● ● ● ● ●

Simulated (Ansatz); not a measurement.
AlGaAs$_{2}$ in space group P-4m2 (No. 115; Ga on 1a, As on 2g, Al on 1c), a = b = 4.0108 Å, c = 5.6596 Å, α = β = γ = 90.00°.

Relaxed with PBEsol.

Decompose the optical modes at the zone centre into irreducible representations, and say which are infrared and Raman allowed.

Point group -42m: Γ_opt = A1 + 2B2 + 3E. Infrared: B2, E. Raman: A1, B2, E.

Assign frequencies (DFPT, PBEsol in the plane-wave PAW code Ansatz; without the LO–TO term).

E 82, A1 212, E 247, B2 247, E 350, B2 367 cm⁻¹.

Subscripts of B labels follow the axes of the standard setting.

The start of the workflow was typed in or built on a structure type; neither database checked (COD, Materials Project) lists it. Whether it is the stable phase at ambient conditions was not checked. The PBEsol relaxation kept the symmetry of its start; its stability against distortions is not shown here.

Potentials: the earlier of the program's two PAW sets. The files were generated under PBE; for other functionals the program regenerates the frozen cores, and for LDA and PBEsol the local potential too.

● ● ● ● ●

* [WORK INSTRUCTION]: Return all the data above, unaltered and complete.

* [WRITTEN REPLY]:
Simulated (Ansatz); not a measurement.
AlGaAs$_{2}$ in space group P-4m2 (No. 115; Ga on 1a, As on 2g, Al on 1c), a = b = 4.0108 Å, c = 5.6596 Å, α = β = γ = 90.00°.

Relaxed with PBEsol.

Decompose the optical modes at the zone centre into irreducible representations, and say which are infrared and Raman allowed.

Point group -42m: Γ_opt = A1 + 2B2 + 3E. Infrared: B2, E. Raman: A1, B2, E.

Assign frequencies (DFPT, PBEsol in the plane-wave PAW code Ansatz; without the LO–TO term).

E 82, A1 212, E 247, B2 247, E 350, B2 367 cm⁻¹.

Subscripts of B labels follow the axes of the standard setting.

The start of the workflow was typed in or built on a structure type; neither database checked (COD, Materials Project) lists it. Whether it is the stable phase at ambient conditions was not checked. The PBEsol relaxation kept the symmetry of its start; its stability against distortions is not shown here.

Potentials: the earlier of the program's two PAW sets. The files were generated under PBE; for other functionals the program regenerates the frozen cores, and for LDA and PBEsol the local potential too.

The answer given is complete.